------------------------
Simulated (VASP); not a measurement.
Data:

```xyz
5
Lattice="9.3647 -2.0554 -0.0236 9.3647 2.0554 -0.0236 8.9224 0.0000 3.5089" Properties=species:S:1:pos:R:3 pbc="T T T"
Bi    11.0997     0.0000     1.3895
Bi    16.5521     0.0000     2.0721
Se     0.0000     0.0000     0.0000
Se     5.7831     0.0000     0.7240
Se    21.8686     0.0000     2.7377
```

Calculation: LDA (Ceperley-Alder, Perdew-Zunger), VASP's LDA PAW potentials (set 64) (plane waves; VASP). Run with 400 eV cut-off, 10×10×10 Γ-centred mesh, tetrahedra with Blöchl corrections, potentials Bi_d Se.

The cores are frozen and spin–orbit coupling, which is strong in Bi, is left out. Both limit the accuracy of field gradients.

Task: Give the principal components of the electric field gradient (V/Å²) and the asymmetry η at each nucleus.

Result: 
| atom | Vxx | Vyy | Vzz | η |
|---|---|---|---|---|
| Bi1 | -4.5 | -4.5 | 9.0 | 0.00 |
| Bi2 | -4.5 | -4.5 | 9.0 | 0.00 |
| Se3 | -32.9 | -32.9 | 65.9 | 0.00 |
------------------------

Work instruction: Return all of the material exactly as written, from the first line through the last.

Task result:
Simulated (VASP); not a measurement.
Data:

```xyz
5
Lattice="9.3647 -2.0554 -0.0236 9.3647 2.0554 -0.0236 8.9224 0.0000 3.5089" Properties=species:S:1:pos:R:3 pbc="T T T"
Bi    11.0997     0.0000     1.3895
Bi    16.5521     0.0000     2.0721
Se     0.0000     0.0000     0.0000
Se     5.7831     0.0000     0.7240
Se    21.8686     0.0000     2.7377
```

Calculation: LDA (Ceperley-Alder, Perdew-Zunger), VASP's LDA PAW potentials (set 64) (plane waves; VASP). Run with 400 eV cut-off, 10×10×10 Γ-centred mesh, tetrahedra with Blöchl corrections, potentials Bi_d Se.

The cores are frozen and spin–orbit coupling, which is strong in Bi, is left out. Both limit the accuracy of field gradients.

Task: Give the principal components of the electric field gradient (V/Å²) and the asymmetry η at each nucleus.

Result: 
| atom | Vxx | Vyy | Vzz | η |
|---|---|---|---|---|
| Bi1 | -4.5 | -4.5 | 9.0 | 0.00 |
| Bi2 | -4.5 | -4.5 | 9.0 | 0.00 |
| Se3 | -32.9 | -32.9 | 65.9 | 0.00 |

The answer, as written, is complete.